Work instruction: When the line with "# Cu4O6K4, a" is reached, include it and stop; before that, copy each line of the listing exactly from the first.

━━ Stored data
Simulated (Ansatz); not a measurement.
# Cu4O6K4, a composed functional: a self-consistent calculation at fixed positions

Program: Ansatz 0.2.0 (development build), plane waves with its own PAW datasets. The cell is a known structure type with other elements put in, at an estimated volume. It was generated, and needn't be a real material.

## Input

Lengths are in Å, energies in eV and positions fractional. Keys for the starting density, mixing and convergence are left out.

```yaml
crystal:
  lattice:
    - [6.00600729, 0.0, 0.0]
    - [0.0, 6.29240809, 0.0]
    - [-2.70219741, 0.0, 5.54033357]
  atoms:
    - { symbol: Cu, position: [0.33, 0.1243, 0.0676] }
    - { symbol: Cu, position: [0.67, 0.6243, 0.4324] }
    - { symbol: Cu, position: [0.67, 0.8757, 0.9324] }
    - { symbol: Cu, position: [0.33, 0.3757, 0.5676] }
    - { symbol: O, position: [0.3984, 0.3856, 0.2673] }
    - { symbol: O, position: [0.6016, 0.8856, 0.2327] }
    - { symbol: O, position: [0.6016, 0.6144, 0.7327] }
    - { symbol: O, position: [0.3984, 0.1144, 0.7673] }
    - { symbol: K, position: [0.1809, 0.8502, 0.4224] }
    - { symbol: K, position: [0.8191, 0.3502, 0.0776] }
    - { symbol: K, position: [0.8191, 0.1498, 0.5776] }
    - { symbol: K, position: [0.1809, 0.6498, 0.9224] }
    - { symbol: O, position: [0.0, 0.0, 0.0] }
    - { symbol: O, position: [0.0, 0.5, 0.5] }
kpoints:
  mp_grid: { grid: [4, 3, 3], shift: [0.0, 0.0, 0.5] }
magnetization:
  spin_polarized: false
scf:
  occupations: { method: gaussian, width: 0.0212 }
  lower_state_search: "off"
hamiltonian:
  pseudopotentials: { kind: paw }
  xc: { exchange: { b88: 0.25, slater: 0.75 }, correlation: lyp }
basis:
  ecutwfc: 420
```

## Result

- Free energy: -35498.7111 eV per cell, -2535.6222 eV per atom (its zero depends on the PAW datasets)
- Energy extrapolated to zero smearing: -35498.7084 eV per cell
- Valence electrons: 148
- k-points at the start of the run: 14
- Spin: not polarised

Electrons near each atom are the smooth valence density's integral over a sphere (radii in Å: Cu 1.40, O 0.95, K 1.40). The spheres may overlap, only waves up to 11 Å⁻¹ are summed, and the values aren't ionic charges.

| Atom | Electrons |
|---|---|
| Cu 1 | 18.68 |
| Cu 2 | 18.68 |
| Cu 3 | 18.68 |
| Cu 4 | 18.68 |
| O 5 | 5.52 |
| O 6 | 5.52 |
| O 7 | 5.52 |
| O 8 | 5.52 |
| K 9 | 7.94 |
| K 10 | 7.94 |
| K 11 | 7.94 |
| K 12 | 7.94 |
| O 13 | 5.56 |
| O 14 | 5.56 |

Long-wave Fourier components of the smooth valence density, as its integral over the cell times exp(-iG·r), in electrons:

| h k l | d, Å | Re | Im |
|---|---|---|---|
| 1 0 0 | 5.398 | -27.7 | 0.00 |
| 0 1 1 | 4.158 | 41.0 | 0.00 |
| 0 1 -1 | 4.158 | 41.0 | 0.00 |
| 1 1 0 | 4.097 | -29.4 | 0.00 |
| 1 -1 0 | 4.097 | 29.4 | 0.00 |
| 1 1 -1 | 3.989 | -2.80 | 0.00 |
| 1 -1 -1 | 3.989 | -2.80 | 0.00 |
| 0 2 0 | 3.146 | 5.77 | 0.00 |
━━━━

Exercise result:
Simulated (Ansatz); not a measurement.
# Cu4O6K4, a composed functional: a self-consistent calculation at fixed positions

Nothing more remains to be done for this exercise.